## [Task item]
Only the lines from the start of the entries up to and including the line with "# Transport through" should be written out, exactly as they stand.

## [Supplied material]
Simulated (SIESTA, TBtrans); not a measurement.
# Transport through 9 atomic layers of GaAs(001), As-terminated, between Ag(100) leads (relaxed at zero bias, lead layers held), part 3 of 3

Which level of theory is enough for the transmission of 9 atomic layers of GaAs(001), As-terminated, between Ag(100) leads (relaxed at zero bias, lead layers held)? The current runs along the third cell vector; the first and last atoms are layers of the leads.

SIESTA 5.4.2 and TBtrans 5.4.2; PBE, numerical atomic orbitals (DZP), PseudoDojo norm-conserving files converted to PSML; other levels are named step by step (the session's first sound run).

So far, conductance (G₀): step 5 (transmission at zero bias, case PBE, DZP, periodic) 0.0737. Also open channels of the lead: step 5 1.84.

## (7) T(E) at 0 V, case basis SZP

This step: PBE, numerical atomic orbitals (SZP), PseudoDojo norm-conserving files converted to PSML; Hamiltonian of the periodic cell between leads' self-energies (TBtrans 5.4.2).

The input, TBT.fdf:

## [Your response]
Simulated (SIESTA, TBtrans); not a measurement.
# Transport through 9 atomic layers of GaAs(001), As-terminated, between Ag(100) leads (relaxed at zero bias, lead layers held), part 3 of 3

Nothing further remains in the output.